━━━ GIVEN DATA

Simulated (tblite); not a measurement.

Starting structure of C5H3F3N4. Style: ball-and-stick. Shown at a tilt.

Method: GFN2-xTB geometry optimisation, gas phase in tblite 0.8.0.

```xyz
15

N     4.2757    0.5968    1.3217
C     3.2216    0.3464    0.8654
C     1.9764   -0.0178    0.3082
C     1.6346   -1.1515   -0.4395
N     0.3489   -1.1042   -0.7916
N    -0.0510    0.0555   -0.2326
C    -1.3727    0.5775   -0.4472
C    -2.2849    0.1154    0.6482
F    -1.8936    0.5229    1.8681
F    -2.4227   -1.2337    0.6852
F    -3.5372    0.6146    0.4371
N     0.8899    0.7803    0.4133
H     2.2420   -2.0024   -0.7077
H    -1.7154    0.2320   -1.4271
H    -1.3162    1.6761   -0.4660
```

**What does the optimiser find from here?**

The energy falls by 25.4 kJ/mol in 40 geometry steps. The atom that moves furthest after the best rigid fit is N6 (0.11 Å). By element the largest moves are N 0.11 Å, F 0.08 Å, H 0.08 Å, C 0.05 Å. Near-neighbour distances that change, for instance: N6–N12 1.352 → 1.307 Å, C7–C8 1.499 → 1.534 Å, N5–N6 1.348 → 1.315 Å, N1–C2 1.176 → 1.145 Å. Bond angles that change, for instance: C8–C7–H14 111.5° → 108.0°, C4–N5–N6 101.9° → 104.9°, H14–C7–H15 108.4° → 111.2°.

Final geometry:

━━━━━━

#### WORK ORDER
Will you return exactly the lines above from the one with "find from here?**" down to the one with "The energy falls", counting both as part of the range?

#### RESPONSE BOX
**What does the optimiser find from here?**

The energy falls by 25.4 kJ/mol in 40 geometry steps. The atom that moves furthest after the best rigid fit is N6 (0.11 Å). By element the largest moves are N 0.11 Å, F 0.08 Å, H 0.08 Å, C 0.05 Å. Near-neighbour distances that change, for instance: N6–N12 1.352 → 1.307 Å, C7–C8 1.499 → 1.534 Å, N5–N6 1.348 → 1.315 Å, N1–C2 1.176 → 1.145 Å. Bond angles that change, for instance: C8–C7–H14 111.5° → 108.0°, C4–N5–N6 101.9° → 104.9°, H14–C7–H15 108.4° → 111.2°.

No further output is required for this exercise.